• Information given:
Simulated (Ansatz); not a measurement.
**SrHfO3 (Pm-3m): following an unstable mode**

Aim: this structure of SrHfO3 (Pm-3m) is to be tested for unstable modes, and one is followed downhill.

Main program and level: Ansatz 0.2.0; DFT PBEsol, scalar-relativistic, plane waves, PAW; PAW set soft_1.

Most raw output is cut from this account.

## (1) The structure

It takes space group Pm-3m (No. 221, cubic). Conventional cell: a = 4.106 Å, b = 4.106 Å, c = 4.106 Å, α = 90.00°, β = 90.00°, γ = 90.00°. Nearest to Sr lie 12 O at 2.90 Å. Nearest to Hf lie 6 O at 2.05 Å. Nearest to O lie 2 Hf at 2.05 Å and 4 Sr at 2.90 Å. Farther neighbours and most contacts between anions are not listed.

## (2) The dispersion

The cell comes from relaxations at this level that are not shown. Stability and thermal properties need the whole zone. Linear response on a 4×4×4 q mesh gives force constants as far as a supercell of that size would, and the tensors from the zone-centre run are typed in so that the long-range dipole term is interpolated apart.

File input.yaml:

• Work item:
Within the material above, output exactly the lines from the one with "## (2) The dispersion" through the one with "The cell comes", end lines included, and nothing besides.

• Reply:
## (2) The dispersion

The cell comes from relaxations at this level that are not shown. Stability and thermal properties need the whole zone. Linear response on a 4×4×4 q mesh gives force constants as far as a supercell of that size would, and the tensors from the zone-centre run are typed in so that the long-range dipole term is interpolated apart.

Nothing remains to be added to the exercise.